········
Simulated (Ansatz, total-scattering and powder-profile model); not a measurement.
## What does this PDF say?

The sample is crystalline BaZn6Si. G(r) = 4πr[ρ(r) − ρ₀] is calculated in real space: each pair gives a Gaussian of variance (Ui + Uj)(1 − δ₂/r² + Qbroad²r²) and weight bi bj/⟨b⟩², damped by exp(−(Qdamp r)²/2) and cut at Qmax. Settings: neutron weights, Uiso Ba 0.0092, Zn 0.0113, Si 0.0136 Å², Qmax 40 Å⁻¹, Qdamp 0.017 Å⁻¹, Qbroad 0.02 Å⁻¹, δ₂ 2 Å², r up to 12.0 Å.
········

EXERCISE: Every line of the records should be reproduced exactly.

RESPONSE BOX:
Simulated (Ansatz, total-scattering and powder-profile model); not a measurement.
## What does this PDF say?

The sample is crystalline BaZn6Si. G(r) = 4πr[ρ(r) − ρ₀] is calculated in real space: each pair gives a Gaussian of variance (Ui + Uj)(1 − δ₂/r² + Qbroad²r²) and weight bi bj/⟨b⟩², damped by exp(−(Qdamp r)²/2) and cut at Qmax. Settings: neutron weights, Uiso Ba 0.0092, Zn 0.0113, Si 0.0136 Å², Qmax 40 Å⁻¹, Qdamp 0.017 Å⁻¹, Qbroad 0.02 Å⁻¹, δ₂ 2 Å², r up to 12.0 Å.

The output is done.